Beginning with the first line, transcribe the entries below exactly through the line containing "### Write the SMILES.", inclusive.

┌────────

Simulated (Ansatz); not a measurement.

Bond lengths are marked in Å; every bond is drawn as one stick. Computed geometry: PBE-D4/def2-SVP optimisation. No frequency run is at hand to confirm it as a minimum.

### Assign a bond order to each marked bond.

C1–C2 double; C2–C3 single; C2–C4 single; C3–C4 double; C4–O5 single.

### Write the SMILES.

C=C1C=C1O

└────────

EXPECTED ANSWER:
Simulated (Ansatz); not a measurement.

Bond lengths are marked in Å; every bond is drawn as one stick. Computed geometry: PBE-D4/def2-SVP optimisation. No frequency run is at hand to confirm it as a minimum.

### Assign a bond order to each marked bond.

C1–C2 double; C2–C3 single; C2–C4 single; C3–C4 double; C4–O5 single.

### Write the SMILES.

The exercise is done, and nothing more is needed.